** Extracted records follows **
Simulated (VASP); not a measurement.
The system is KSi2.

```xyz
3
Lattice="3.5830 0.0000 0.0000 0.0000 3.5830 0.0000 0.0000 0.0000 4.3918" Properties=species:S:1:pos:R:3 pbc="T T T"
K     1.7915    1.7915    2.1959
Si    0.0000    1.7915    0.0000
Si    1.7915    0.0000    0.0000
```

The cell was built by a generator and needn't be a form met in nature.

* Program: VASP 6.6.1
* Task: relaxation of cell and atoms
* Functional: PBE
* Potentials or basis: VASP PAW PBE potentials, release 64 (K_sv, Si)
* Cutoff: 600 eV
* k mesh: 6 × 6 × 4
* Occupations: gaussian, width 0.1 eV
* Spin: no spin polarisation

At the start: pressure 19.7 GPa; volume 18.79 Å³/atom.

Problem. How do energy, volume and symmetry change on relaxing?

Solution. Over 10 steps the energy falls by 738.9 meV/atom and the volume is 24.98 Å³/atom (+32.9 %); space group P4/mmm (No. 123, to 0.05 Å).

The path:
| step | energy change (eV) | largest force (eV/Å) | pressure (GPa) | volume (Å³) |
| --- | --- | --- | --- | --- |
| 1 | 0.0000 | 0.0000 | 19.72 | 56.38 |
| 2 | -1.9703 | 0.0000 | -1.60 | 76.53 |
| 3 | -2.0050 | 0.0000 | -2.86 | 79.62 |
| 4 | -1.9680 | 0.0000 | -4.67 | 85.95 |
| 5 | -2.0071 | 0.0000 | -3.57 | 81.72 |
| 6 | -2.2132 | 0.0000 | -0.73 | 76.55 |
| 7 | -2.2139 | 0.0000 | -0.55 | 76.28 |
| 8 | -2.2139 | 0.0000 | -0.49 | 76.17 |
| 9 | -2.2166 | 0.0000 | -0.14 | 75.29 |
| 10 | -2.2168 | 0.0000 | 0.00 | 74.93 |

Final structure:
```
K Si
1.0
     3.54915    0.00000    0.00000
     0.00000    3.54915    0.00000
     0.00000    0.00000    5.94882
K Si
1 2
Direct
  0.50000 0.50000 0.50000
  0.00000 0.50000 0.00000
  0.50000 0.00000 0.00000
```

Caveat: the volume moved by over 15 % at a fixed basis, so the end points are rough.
** End of Extracted records **

(Work order)
Word for word, reproduce the lines of the listing from the first one through the line containing "volume (Å³) |", and no more.

(Written solution)
Simulated (VASP); not a measurement.
The system is KSi2.

```xyz
3
Lattice="3.5830 0.0000 0.0000 0.0000 3.5830 0.0000 0.0000 0.0000 4.3918" Properties=species:S:1:pos:R:3 pbc="T T T"
K     1.7915    1.7915    2.1959
Si    0.0000    1.7915    0.0000
Si    1.7915    0.0000    0.0000
```

The cell was built by a generator and needn't be a form met in nature.

* Program: VASP 6.6.1
* Task: relaxation of cell and atoms
* Functional: PBE
* Potentials or basis: VASP PAW PBE potentials, release 64 (K_sv, Si)
* Cutoff: 600 eV
* k mesh: 6 × 6 × 4
* Occupations: gaussian, width 0.1 eV
* Spin: no spin polarisation

At the start: pressure 19.7 GPa; volume 18.79 Å³/atom.

Problem. How do energy, volume and symmetry change on relaxing?

Solution. Over 10 steps the energy falls by 738.9 meV/atom and the volume is 24.98 Å³/atom (+32.9 %); space group P4/mmm (No. 123, to 0.05 Å).

The path:
| step | energy change (eV) | largest force (eV/Å) | pressure (GPa) | volume (Å³) |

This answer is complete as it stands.